• [WORK REQUEST]: From top to bottom, restate the entries below word for word.

• [RECORDS PROVIDED]:
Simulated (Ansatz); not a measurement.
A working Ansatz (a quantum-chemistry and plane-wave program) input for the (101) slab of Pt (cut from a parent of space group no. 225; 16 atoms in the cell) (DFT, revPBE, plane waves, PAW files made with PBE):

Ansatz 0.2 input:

• [TASK RESULT]:
Simulated (Ansatz); not a measurement.
A working Ansatz (a quantum-chemistry and plane-wave program) input for the (101) slab of Pt (cut from a parent of space group no. 225; 16 atoms in the cell) (DFT, revPBE, plane waves, PAW files made with PBE):

Ansatz 0.2 input:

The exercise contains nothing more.